Work task |
Exactly as they appear, copy the lines from the start of the entries below to the line containing "Method: LDA and", both ends included.

........
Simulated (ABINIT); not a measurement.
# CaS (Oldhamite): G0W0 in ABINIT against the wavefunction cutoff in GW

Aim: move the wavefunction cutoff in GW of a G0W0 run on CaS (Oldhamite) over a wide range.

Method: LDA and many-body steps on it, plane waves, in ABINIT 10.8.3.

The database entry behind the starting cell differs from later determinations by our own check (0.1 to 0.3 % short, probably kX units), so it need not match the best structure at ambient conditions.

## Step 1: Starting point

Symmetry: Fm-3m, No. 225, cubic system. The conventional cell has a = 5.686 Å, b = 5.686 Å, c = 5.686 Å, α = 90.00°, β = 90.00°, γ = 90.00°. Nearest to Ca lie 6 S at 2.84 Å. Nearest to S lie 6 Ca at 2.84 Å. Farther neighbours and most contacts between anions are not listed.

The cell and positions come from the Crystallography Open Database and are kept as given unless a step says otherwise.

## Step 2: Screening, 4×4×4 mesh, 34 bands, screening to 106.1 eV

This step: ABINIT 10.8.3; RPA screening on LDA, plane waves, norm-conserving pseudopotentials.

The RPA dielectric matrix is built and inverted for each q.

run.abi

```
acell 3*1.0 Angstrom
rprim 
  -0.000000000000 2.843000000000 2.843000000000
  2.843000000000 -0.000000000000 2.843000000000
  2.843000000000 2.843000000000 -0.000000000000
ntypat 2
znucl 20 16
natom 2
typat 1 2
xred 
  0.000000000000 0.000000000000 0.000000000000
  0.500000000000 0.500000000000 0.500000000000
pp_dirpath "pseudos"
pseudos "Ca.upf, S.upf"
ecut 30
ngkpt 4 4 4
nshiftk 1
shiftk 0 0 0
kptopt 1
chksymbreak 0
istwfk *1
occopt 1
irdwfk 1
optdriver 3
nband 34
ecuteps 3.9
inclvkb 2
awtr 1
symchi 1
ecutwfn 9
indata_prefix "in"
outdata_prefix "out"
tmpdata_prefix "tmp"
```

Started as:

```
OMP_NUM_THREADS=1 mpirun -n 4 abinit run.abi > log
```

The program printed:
........

Exercise result |
Simulated (ABINIT); not a measurement.
# CaS (Oldhamite): G0W0 in ABINIT against the wavefunction cutoff in GW

Aim: move the wavefunction cutoff in GW of a G0W0 run on CaS (Oldhamite) over a wide range.

Method: LDA and many-body steps on it, plane waves, in ABINIT 10.8.3.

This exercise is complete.